* **Task item**
Give back exactly the lines of the entries below from the line with "Fit the shown" to the line with "The first step", inclusive, and only those.

* **Extracted material**
────────────────────────────────────────

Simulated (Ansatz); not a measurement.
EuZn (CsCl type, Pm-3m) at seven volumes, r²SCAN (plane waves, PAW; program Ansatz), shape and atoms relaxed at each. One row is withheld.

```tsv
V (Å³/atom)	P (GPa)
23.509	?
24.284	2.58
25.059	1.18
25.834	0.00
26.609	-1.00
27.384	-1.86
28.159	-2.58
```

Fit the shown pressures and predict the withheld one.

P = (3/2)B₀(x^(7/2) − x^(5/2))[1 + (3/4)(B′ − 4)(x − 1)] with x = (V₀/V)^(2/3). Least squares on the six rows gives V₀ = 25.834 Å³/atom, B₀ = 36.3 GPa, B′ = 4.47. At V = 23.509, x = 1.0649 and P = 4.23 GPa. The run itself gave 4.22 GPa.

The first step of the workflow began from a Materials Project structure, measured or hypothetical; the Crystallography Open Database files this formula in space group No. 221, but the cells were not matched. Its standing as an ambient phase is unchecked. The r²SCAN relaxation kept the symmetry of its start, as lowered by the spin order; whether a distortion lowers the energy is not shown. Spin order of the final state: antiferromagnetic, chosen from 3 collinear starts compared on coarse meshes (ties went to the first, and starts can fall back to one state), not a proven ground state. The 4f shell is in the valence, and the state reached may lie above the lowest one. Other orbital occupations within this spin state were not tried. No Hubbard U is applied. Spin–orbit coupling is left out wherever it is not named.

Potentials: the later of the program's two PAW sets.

────────────────────────────────────────

* **Exercise answer**
Fit the shown pressures and predict the withheld one.

P = (3/2)B₀(x^(7/2) − x^(5/2))[1 + (3/4)(B′ − 4)(x − 1)] with x = (V₀/V)^(2/3). Least squares on the six rows gives V₀ = 25.834 Å³/atom, B₀ = 36.3 GPa, B′ = 4.47. At V = 23.509, x = 1.0649 and P = 4.23 GPa. The run itself gave 4.22 GPa.

The first step of the workflow began from a Materials Project structure, measured or hypothetical; the Crystallography Open Database files this formula in space group No. 221, but the cells were not matched. Its standing as an ambient phase is unchecked. The r²SCAN relaxation kept the symmetry of its start, as lowered by the spin order; whether a distortion lowers the energy is not shown. Spin order of the final state: antiferromagnetic, chosen from 3 collinear starts compared on coarse meshes (ties went to the first, and starts can fall back to one state), not a proven ground state. The 4f shell is in the valence, and the state reached may lie above the lowest one. Other orbital occupations within this spin state were not tried. No Hubbard U is applied. Spin–orbit coupling is left out wherever it is not named.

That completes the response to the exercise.